▶ **Brief**
Taking the entries below from the top, restate each line exactly and end with the line containing "An equation-of-state fit".

▶ **Listed entries**
════════

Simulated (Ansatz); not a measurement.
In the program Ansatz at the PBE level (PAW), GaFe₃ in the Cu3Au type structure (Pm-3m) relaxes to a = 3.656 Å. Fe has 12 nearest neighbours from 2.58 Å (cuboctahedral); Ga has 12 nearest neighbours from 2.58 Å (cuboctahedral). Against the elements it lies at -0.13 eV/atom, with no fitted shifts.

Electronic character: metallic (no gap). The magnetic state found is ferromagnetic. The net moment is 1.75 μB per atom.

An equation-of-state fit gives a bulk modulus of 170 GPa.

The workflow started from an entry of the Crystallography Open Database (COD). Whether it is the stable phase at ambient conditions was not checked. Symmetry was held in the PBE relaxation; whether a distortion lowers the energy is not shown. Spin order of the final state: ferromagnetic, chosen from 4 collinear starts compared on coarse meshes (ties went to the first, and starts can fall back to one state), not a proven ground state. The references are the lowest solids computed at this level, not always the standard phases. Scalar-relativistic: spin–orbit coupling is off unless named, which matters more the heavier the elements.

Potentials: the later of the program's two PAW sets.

════════

▶ **Exercise answer**
Simulated (Ansatz); not a measurement.
In the program Ansatz at the PBE level (PAW), GaFe₃ in the Cu3Au type structure (Pm-3m) relaxes to a = 3.656 Å. Fe has 12 nearest neighbours from 2.58 Å (cuboctahedral); Ga has 12 nearest neighbours from 2.58 Å (cuboctahedral). Against the elements it lies at -0.13 eV/atom, with no fitted shifts.

Electronic character: metallic (no gap). The magnetic state found is ferromagnetic. The net moment is 1.75 μB per atom.

An equation-of-state fit gives a bulk modulus of 170 GPa.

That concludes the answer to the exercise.